==================================================

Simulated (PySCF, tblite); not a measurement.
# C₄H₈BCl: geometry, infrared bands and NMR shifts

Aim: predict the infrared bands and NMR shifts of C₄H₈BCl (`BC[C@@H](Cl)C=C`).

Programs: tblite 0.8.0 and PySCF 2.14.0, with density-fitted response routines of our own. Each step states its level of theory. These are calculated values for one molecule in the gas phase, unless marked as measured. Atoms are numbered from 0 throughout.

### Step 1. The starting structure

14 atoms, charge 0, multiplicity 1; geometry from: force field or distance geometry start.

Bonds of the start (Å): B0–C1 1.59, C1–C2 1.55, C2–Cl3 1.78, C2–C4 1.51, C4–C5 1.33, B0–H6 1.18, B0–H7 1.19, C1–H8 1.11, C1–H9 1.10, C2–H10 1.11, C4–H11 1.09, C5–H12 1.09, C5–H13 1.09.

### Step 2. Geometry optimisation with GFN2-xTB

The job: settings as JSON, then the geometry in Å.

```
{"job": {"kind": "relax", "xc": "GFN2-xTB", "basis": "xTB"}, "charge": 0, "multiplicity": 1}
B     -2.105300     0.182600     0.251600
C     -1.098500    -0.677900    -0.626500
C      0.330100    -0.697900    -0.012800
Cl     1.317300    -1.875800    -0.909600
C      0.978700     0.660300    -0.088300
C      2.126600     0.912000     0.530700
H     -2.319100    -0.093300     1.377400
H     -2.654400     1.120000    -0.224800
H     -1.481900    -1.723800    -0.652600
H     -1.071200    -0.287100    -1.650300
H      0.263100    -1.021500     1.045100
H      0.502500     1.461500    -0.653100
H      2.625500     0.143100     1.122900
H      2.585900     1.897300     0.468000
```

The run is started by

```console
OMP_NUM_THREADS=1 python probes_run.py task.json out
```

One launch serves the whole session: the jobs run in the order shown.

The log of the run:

==================================================

=== EXERCISE ===
Start at the first line of the material. Reproduce every line exactly, ending with the line that holds "Aim: predict the".

=== EXERCISE SOLUTION ===
Simulated (PySCF, tblite); not a measurement.
# C₄H₈BCl: geometry, infrared bands and NMR shifts

Aim: predict the infrared bands and NMR shifts of C₄H₈BCl (`BC[C@@H](Cl)C=C`).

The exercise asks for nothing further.